WORK TASK:
Stop after the line containing "Frames of a"; retype every line of the data before it exactly, starting from the first.

[[ LISTED RECORDS, beginning ]]
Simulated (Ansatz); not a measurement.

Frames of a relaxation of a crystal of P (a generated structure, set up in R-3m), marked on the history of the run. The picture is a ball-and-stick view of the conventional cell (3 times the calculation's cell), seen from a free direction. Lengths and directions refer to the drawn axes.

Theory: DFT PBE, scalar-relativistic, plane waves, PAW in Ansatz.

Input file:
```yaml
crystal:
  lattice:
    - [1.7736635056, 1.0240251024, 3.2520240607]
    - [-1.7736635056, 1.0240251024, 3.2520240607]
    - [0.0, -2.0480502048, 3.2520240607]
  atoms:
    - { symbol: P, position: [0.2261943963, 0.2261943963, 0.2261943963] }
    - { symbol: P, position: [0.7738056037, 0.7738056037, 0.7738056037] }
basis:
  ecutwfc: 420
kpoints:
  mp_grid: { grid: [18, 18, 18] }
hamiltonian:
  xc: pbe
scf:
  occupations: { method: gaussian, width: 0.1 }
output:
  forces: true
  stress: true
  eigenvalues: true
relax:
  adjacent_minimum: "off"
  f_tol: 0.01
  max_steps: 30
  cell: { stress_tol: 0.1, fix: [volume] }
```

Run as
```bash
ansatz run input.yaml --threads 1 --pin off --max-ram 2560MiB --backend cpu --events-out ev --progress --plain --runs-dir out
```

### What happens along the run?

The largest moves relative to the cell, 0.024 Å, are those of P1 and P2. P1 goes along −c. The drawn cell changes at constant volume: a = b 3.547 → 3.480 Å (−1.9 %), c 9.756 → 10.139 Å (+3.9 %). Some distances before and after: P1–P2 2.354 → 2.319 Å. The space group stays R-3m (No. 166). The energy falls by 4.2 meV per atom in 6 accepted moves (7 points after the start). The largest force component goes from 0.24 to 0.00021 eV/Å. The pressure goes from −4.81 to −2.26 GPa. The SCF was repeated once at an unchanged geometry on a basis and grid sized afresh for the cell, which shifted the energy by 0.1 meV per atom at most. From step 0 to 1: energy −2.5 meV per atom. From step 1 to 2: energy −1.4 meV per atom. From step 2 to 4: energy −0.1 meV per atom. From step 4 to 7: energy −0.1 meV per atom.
[[ LISTED RECORDS, end ]]

YOUR SOLUTION:
Simulated (Ansatz); not a measurement.

Frames of a relaxation of a crystal of P (a generated structure, set up in R-3m), marked on the history of the run. The picture is a ball-and-stick view of the conventional cell (3 times the calculation's cell), seen from a free direction. Lengths and directions refer to the drawn axes.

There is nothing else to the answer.